__Extracted information__.
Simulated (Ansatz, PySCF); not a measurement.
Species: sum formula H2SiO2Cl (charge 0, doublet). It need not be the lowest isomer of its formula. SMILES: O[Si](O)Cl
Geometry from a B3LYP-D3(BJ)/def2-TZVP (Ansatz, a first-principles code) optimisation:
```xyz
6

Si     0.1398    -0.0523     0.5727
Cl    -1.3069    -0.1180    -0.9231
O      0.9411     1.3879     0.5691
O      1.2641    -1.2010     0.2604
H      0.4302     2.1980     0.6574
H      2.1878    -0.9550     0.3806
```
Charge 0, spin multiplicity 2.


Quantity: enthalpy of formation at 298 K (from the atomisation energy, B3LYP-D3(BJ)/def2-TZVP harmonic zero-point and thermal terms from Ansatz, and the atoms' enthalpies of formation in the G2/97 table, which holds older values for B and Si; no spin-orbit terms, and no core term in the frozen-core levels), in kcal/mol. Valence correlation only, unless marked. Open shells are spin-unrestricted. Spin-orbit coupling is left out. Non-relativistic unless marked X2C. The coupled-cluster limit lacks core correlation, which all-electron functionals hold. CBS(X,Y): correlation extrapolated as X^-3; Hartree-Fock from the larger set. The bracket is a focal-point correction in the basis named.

__Activity__. Set down precisely the lines above between the line holding "Geometry from a" and the line holding "Charge 0, spin multiplicity 2.", inclusive, and nothing beyond them.

__Written solution__.
Geometry from a B3LYP-D3(BJ)/def2-TZVP (Ansatz, a first-principles code) optimisation:
```xyz
6

Si     0.1398    -0.0523     0.5727
Cl    -1.3069    -0.1180    -0.9231
O      0.9411     1.3879     0.5691
O      1.2641    -1.2010     0.2604
H      0.4302     2.1980     0.6574
H      2.1878    -0.9550     0.3806
```
Charge 0, spin multiplicity 2.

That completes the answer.